-- Entries provided --
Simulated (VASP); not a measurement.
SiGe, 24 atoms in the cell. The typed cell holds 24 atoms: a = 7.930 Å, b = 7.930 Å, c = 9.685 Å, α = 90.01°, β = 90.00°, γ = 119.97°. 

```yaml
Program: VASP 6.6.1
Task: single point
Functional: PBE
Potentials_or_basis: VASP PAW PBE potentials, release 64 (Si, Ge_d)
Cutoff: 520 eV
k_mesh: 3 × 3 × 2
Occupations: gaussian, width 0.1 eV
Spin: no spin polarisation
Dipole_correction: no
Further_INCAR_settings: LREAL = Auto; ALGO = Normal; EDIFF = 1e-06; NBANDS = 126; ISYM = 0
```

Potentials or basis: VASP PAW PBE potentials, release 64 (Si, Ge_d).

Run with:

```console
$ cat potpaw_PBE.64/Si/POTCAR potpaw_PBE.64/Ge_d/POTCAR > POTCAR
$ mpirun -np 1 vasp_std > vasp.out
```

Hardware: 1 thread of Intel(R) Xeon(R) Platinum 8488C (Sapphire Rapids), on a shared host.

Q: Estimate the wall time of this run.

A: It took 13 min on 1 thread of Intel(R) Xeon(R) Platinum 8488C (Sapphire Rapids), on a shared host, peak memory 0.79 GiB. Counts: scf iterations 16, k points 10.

-- Work item --
Looking at the data above, return every line from the one with "Potentials or basis: VASP" down to the one with "Q: Estimate the wall time of this run.", exactly and inclusively.

-- Task solution --
Potentials or basis: VASP PAW PBE potentials, release 64 (Si, Ge_d).

Run with:

```console
$ cat potpaw_PBE.64/Si/POTCAR potpaw_PBE.64/Ge_d/POTCAR > POTCAR
$ mpirun -np 1 vasp_std > vasp.out
```

Hardware: 1 thread of Intel(R) Xeon(R) Platinum 8488C (Sapphire Rapids), on a shared host.

Q: Estimate the wall time of this run.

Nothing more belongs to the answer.